START LISTED RECORDS
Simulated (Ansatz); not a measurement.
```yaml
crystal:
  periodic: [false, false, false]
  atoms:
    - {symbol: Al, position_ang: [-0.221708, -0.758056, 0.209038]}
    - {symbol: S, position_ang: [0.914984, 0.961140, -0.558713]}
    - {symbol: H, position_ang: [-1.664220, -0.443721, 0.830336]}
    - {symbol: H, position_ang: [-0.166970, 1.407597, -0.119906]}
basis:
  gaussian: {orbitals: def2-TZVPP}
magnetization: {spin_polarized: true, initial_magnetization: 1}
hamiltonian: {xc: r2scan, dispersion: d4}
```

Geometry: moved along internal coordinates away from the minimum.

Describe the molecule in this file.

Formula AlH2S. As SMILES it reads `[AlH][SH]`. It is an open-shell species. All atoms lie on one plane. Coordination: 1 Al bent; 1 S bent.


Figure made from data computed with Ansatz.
END LISTED RECORDS

#### EXERCISE:
Retype every entry exactly as it stands.

#### YOUR RESPONSE:
Simulated (Ansatz); not a measurement.
```yaml
crystal:
  periodic: [false, false, false]
  atoms:
    - {symbol: Al, position_ang: [-0.221708, -0.758056, 0.209038]}
    - {symbol: S, position_ang: [0.914984, 0.961140, -0.558713]}
    - {symbol: H, position_ang: [-1.664220, -0.443721, 0.830336]}
    - {symbol: H, position_ang: [-0.166970, 1.407597, -0.119906]}
basis:
  gaussian: {orbitals: def2-TZVPP}
magnetization: {spin_polarized: true, initial_magnetization: 1}
hamiltonian: {xc: r2scan, dispersion: d4}
```

Geometry: moved along internal coordinates away from the minimum.

Describe the molecule in this file.

Formula AlH2S. As SMILES it reads `[AlH][SH]`. It is an open-shell species. All atoms lie on one plane. Coordination: 1 Al bent; 1 S bent.


Figure made from data computed with Ansatz.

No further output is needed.